◆ **Work instruction**: Only certain lines below are wanted: those starting at the line containing "Answer: H₂S, 3" and ending at the line containing "Answer: D. The", both included, each retyped exactly.

◆ **Excerpted data**:
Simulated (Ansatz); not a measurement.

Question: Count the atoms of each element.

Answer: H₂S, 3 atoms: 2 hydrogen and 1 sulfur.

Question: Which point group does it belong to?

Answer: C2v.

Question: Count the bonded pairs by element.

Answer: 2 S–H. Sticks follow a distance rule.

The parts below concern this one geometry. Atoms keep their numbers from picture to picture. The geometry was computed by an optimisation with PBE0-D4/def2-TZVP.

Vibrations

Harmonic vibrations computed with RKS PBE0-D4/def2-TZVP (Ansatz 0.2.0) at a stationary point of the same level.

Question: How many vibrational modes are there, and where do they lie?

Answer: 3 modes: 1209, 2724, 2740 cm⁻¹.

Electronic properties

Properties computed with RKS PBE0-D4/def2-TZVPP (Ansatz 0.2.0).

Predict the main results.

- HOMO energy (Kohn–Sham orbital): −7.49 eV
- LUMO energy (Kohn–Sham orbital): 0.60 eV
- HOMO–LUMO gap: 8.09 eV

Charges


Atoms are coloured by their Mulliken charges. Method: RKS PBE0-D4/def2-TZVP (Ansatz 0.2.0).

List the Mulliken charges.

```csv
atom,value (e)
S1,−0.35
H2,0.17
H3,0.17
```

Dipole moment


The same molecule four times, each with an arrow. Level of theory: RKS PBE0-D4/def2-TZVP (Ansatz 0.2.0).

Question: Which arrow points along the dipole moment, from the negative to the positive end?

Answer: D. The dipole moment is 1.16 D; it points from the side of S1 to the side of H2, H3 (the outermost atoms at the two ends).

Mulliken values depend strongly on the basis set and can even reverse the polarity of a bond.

◆ **Problem solution**:
Answer: H₂S, 3 atoms: 2 hydrogen and 1 sulfur.

Question: Which point group does it belong to?

Answer: C2v.

Question: Count the bonded pairs by element.

Answer: 2 S–H. Sticks follow a distance rule.

The parts below concern this one geometry. Atoms keep their numbers from picture to picture. The geometry was computed by an optimisation with PBE0-D4/def2-TZVP.

Vibrations

Harmonic vibrations computed with RKS PBE0-D4/def2-TZVP (Ansatz 0.2.0) at a stationary point of the same level.

Question: How many vibrational modes are there, and where do they lie?

Answer: 3 modes: 1209, 2724, 2740 cm⁻¹.

Electronic properties

Properties computed with RKS PBE0-D4/def2-TZVPP (Ansatz 0.2.0).

Predict the main results.

- HOMO energy (Kohn–Sham orbital): −7.49 eV
- LUMO energy (Kohn–Sham orbital): 0.60 eV
- HOMO–LUMO gap: 8.09 eV

Charges


Atoms are coloured by their Mulliken charges. Method: RKS PBE0-D4/def2-TZVP (Ansatz 0.2.0).

List the Mulliken charges.

```csv
atom,value (e)
S1,−0.35
H2,0.17
H3,0.17
```

Dipole moment


The same molecule four times, each with an arrow. Level of theory: RKS PBE0-D4/def2-TZVP (Ansatz 0.2.0).

Question: Which arrow points along the dipole moment, from the negative to the positive end?

Answer: D. The dipole moment is 1.16 D; it points from the side of S1 to the side of H2, H3 (the outermost atoms at the two ends).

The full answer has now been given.